=-=-=

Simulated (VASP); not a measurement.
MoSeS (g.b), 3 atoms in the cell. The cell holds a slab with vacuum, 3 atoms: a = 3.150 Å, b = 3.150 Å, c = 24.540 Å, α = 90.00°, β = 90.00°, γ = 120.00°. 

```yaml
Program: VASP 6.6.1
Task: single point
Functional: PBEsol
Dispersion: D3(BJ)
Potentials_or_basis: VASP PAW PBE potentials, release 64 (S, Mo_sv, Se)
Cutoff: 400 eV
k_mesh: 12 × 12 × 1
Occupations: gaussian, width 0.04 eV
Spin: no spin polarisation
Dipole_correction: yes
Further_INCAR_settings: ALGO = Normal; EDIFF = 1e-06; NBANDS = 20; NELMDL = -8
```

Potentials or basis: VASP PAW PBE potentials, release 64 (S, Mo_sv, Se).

=-=-=

Assignment> The entries shown above should be copied out word for word.

Expected answer>
Simulated (VASP); not a measurement.
MoSeS (g.b), 3 atoms in the cell. The cell holds a slab with vacuum, 3 atoms: a = 3.150 Å, b = 3.150 Å, c = 24.540 Å, α = 90.00°, β = 90.00°, γ = 120.00°. 

```yaml
Program: VASP 6.6.1
Task: single point
Functional: PBEsol
Dispersion: D3(BJ)
Potentials_or_basis: VASP PAW PBE potentials, release 64 (S, Mo_sv, Se)
Cutoff: 400 eV
k_mesh: 12 × 12 × 1
Occupations: gaussian, width 0.04 eV
Spin: no spin polarisation
Dipole_correction: yes
Further_INCAR_settings: ALGO = Normal; EDIFF = 1e-06; NBANDS = 20; NELMDL = -8
```

Potentials or basis: VASP PAW PBE potentials, release 64 (S, Mo_sv, Se).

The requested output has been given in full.